* **WORK INSTRUCTION**: Write out the listing below exactly, beginning at its first line and ending with the line that contains "POTCAR, in this".

:: DATASET EXTRACT

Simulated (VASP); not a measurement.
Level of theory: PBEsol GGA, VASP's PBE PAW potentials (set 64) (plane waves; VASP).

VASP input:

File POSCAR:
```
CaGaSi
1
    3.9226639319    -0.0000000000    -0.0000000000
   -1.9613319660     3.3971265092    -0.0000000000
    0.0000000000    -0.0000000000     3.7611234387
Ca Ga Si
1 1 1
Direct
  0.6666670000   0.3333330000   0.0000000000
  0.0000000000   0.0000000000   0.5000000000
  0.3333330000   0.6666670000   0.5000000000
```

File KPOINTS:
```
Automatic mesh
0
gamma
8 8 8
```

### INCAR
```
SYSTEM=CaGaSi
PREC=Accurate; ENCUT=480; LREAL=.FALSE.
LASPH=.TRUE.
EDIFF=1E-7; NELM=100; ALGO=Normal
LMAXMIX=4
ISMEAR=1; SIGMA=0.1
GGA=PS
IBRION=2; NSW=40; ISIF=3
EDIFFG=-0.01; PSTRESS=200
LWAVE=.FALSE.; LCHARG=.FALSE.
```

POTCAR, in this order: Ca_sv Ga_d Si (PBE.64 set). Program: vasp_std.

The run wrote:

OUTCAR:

::::

* **TASK OUTPUT**:
Simulated (VASP); not a measurement.
Level of theory: PBEsol GGA, VASP's PBE PAW potentials (set 64) (plane waves; VASP).

VASP input:

File POSCAR:
```
CaGaSi
1
    3.9226639319    -0.0000000000    -0.0000000000
   -1.9613319660     3.3971265092    -0.0000000000
    0.0000000000    -0.0000000000     3.7611234387
Ca Ga Si
1 1 1
Direct
  0.6666670000   0.3333330000   0.0000000000
  0.0000000000   0.0000000000   0.5000000000
  0.3333330000   0.6666670000   0.5000000000
```

File KPOINTS:
```
Automatic mesh
0
gamma
8 8 8
```

### INCAR
```
SYSTEM=CaGaSi
PREC=Accurate; ENCUT=480; LREAL=.FALSE.
LASPH=.TRUE.
EDIFF=1E-7; NELM=100; ALGO=Normal
LMAXMIX=4
ISMEAR=1; SIGMA=0.1
GGA=PS
IBRION=2; NSW=40; ISIF=3
EDIFFG=-0.01; PSTRESS=200
LWAVE=.FALSE.; LCHARG=.FALSE.
```

POTCAR, in this order: Ca_sv Ga_d Si (PBE.64 set). Program: vasp_std.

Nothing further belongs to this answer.